■ EXTRACTED RECORDS ■
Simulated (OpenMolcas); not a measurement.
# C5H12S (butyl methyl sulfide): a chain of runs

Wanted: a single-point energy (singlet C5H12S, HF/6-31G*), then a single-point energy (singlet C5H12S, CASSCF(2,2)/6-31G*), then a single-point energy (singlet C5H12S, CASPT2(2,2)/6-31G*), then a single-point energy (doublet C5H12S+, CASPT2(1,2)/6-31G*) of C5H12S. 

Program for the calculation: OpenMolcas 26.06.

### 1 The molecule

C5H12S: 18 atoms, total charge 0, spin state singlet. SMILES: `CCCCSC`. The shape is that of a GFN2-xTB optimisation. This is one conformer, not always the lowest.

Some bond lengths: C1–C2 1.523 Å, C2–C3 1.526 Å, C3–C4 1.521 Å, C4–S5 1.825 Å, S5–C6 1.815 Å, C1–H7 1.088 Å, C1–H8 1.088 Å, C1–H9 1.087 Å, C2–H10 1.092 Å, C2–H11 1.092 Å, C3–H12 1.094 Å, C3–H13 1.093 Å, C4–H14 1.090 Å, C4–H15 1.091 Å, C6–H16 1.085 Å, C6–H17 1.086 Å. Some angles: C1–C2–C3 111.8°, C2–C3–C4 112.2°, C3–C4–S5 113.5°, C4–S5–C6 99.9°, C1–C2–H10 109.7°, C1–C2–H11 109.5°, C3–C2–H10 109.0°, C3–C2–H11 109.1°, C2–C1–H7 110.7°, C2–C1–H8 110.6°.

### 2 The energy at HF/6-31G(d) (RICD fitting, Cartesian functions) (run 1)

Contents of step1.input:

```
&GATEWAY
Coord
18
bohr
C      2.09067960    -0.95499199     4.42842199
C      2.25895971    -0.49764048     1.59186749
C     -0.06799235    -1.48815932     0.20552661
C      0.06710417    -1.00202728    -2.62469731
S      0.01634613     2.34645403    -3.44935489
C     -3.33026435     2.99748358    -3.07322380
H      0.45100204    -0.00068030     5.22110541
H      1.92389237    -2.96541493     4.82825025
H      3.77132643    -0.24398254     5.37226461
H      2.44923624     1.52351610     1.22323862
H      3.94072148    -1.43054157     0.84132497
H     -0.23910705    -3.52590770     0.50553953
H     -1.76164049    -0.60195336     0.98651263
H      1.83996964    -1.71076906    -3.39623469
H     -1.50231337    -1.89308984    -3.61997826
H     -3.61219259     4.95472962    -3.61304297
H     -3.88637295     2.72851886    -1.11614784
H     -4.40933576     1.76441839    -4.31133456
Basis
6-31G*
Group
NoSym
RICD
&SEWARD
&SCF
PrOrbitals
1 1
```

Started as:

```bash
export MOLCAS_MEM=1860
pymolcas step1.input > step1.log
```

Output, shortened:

■ REQUIREMENT ■
Your task is to repeat the records exactly. Begin at their first line and stop after the line containing "### 1 The molecule".

■ TASK OUTPUT ■
Simulated (OpenMolcas); not a measurement.
# C5H12S (butyl methyl sulfide): a chain of runs

Wanted: a single-point energy (singlet C5H12S, HF/6-31G*), then a single-point energy (singlet C5H12S, CASSCF(2,2)/6-31G*), then a single-point energy (singlet C5H12S, CASPT2(2,2)/6-31G*), then a single-point energy (doublet C5H12S+, CASPT2(1,2)/6-31G*) of C5H12S. 

Program for the calculation: OpenMolcas 26.06.

### 1 The molecule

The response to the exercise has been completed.